[[ EXTRACTED MATERIAL, beginning ]]

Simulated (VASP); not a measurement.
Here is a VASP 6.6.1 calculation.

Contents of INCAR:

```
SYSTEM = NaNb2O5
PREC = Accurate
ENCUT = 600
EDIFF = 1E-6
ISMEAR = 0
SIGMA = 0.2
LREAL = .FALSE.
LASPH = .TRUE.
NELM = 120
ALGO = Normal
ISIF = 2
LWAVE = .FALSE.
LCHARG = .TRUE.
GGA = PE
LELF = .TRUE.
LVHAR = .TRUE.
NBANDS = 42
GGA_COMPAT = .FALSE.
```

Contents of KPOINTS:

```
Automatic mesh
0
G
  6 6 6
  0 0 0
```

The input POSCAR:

[[ EXTRACTED MATERIAL, end ]]

WORK TASK - Print every entry exactly as written.

RESPONSE BOX -
Simulated (VASP); not a measurement.
Here is a VASP 6.6.1 calculation.

Contents of INCAR:

```
SYSTEM = NaNb2O5
PREC = Accurate
ENCUT = 600
EDIFF = 1E-6
ISMEAR = 0
SIGMA = 0.2
LREAL = .FALSE.
LASPH = .TRUE.
NELM = 120
ALGO = Normal
ISIF = 2
LWAVE = .FALSE.
LCHARG = .TRUE.
GGA = PE
LELF = .TRUE.
LVHAR = .TRUE.
NBANDS = 42
GGA_COMPAT = .FALSE.
```

Contents of KPOINTS:

```
Automatic mesh
0
G
  6 6 6
  0 0 0
```

The input POSCAR:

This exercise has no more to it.